Please reproduce the entire listing exactly.

** SUPPLIED MATERIAL follows **

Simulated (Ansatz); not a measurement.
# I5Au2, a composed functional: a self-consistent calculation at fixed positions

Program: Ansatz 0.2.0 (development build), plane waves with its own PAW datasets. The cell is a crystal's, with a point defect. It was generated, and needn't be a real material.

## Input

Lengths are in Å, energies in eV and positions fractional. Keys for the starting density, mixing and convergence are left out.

** End of SUPPLIED MATERIAL **

**TASK RESULT**
Simulated (Ansatz); not a measurement.
# I5Au2, a composed functional: a self-consistent calculation at fixed positions

Program: Ansatz 0.2.0 (development build), plane waves with its own PAW datasets. The cell is a crystal's, with a point defect. It was generated, and needn't be a real material.

## Input

Lengths are in Å, energies in eV and positions fractional. Keys for the starting density, mixing and convergence are left out.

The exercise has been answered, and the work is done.